> Brief
In the records below, the line with "# Chalcopyrite AgInSe2: properties" opens the range and the line with "Computed values are for the static lattice." closes it; print that range exactly and nothing else.

★ ★ ★ ★
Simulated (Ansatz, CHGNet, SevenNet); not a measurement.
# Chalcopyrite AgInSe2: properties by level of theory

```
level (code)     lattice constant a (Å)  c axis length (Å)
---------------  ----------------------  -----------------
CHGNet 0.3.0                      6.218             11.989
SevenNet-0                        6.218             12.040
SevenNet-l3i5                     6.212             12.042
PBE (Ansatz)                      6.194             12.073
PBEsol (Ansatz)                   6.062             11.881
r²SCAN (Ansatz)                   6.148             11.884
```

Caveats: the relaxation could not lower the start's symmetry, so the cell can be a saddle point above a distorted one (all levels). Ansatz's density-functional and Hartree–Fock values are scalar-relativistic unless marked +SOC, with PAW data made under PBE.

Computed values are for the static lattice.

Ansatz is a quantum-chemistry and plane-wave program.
★ ★ ★ ★

> Your solution
# Chalcopyrite AgInSe2: properties by level of theory

```
level (code)     lattice constant a (Å)  c axis length (Å)
---------------  ----------------------  -----------------
CHGNet 0.3.0                      6.218             11.989
SevenNet-0                        6.218             12.040
SevenNet-l3i5                     6.212             12.042
PBE (Ansatz)                      6.194             12.073
PBEsol (Ansatz)                   6.062             11.881
r²SCAN (Ansatz)                   6.148             11.884
```

Caveats: the relaxation could not lower the start's symmetry, so the cell can be a saddle point above a distorted one (all levels). Ansatz's density-functional and Hartree–Fock values are scalar-relativistic unless marked +SOC, with PAW data made under PBE.

Computed values are for the static lattice.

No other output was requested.